§ Work instruction
Return the following entries exactly, word for word.

++++ Dataset excerpts
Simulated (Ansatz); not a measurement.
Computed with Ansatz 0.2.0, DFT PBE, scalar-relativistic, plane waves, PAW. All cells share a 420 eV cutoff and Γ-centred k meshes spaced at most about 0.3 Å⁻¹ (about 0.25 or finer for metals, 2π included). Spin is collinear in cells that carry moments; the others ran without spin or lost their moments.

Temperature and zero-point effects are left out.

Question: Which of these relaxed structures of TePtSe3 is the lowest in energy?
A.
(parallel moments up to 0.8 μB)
++++++++

§ Task solution
Simulated (Ansatz); not a measurement.
Computed with Ansatz 0.2.0, DFT PBE, scalar-relativistic, plane waves, PAW. All cells share a 420 eV cutoff and Γ-centred k meshes spaced at most about 0.3 Å⁻¹ (about 0.25 or finer for metals, 2π included). Spin is collinear in cells that carry moments; the others ran without spin or lost their moments.

Temperature and zero-point effects are left out.

Question: Which of these relaxed structures of TePtSe3 is the lowest in energy?
A.
(parallel moments up to 0.8 μB)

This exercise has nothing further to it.